###

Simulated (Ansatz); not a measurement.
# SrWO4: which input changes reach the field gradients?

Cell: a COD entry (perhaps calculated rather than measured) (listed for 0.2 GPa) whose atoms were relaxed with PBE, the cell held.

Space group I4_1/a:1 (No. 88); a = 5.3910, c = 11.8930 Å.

###

• Work order
The answer must reproduce all of the entries exactly.

• Task output
Simulated (Ansatz); not a measurement.
# SrWO4: which input changes reach the field gradients?

Cell: a COD entry (perhaps calculated rather than measured) (listed for 0.2 GPa) whose atoms were relaxed with PBE, the cell held.

Space group I4_1/a:1 (No. 88); a = 5.3910, c = 11.8930 Å.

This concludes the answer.